* _Activity_:
Retyping the data exactly is the task. Include every line.

* _Study material_:
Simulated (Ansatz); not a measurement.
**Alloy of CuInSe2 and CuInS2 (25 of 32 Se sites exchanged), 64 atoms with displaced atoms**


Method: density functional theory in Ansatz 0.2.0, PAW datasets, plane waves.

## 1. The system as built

* _Answer area_:
Simulated (Ansatz); not a measurement.
**Alloy of CuInSe2 and CuInS2 (25 of 32 Se sites exchanged), 64 atoms with displaced atoms**


Method: density functional theory in Ansatz 0.2.0, PAW datasets, plane waves.

## 1. The system as built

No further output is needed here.